Information supplied Start Marker
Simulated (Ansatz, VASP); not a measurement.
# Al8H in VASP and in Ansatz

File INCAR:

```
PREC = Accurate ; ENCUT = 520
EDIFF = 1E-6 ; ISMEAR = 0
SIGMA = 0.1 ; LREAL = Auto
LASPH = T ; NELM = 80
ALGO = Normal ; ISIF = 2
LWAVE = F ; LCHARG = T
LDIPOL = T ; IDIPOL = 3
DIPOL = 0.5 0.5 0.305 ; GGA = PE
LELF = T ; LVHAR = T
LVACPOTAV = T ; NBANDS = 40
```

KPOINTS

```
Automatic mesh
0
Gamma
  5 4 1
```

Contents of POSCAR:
Information supplied End Marker

Assignment: Without changing a word, print all of the entries above.

Written answer:
Simulated (Ansatz, VASP); not a measurement.
# Al8H in VASP and in Ansatz

File INCAR:

```
PREC = Accurate ; ENCUT = 520
EDIFF = 1E-6 ; ISMEAR = 0
SIGMA = 0.1 ; LREAL = Auto
LASPH = T ; NELM = 80
ALGO = Normal ; ISIF = 2
LWAVE = F ; LCHARG = T
LDIPOL = T ; IDIPOL = 3
DIPOL = 0.5 0.5 0.305 ; GGA = PE
LELF = T ; LVHAR = T
LVACPOTAV = T ; NBANDS = 40
```

KPOINTS

```
Automatic mesh
0
Gamma
  5 4 1
```

Contents of POSCAR:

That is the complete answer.